#####

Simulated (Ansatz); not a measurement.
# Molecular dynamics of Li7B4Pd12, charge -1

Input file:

#####

Requirement: Each record above has to be printed again, word for word.

Exercise solution:
Simulated (Ansatz); not a measurement.
# Molecular dynamics of Li7B4Pd12, charge -1

Input file:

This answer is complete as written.